- [Task item] Before doing anything else, copy the entries below exactly.

- [Data for analysis]
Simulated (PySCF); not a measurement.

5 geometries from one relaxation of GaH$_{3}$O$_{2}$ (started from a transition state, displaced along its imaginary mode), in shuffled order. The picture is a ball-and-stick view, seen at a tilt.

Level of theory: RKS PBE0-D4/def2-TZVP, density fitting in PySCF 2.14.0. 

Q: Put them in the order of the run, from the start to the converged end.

- [Written answer]
Simulated (PySCF); not a measurement.

5 geometries from one relaxation of GaH$_{3}$O$_{2}$ (started from a transition state, displaced along its imaginary mode), in shuffled order. The picture is a ball-and-stick view, seen at a tilt.

Level of theory: RKS PBE0-D4/def2-TZVP, density fitting in PySCF 2.14.0. 

Q: Put them in the order of the run, from the start to the converged end.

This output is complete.